- Opening Delimiter -

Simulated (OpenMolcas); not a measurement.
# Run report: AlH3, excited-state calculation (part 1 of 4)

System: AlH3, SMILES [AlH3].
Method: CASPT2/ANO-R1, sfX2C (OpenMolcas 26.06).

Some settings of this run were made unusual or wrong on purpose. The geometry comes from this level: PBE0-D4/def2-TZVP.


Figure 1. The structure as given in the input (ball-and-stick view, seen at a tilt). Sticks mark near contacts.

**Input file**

- Closing Delimiter -

[WORK INSTRUCTION] Retype every line of the material above without altering anything.

[RESPONSE]
Simulated (OpenMolcas); not a measurement.
# Run report: AlH3, excited-state calculation (part 1 of 4)

System: AlH3, SMILES [AlH3].
Method: CASPT2/ANO-R1, sfX2C (OpenMolcas 26.06).

Some settings of this run were made unusual or wrong on purpose. The geometry comes from this level: PBE0-D4/def2-TZVP.


Figure 1. The structure as given in the input (ball-and-stick view, seen at a tilt). Sticks mark near contacts.

**Input file**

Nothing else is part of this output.